> Work item: Quote exactly the lines spanning from the top of the data below to the line that contains "BP in the cubic", including both.

> Given entries:
= Beginning of Section =

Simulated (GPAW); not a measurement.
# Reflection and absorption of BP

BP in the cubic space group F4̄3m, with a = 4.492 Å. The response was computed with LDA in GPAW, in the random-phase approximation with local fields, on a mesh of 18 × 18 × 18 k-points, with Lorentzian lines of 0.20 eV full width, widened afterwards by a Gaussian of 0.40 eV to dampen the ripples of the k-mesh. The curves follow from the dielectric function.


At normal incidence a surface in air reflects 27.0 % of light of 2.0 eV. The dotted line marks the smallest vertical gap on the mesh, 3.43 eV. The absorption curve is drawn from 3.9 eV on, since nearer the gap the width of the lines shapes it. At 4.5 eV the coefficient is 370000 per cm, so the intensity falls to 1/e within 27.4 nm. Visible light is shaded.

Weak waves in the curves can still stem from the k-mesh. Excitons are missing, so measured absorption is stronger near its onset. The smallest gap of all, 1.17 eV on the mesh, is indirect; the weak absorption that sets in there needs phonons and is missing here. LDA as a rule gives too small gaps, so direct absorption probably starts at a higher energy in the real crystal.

= End of Section =

> Result:
Simulated (GPAW); not a measurement.
# Reflection and absorption of BP

BP in the cubic space group F4̄3m, with a = 4.492 Å. The response was computed with LDA in GPAW, in the random-phase approximation with local fields, on a mesh of 18 × 18 × 18 k-points, with Lorentzian lines of 0.20 eV full width, widened afterwards by a Gaussian of 0.40 eV to dampen the ripples of the k-mesh. The curves follow from the dielectric function.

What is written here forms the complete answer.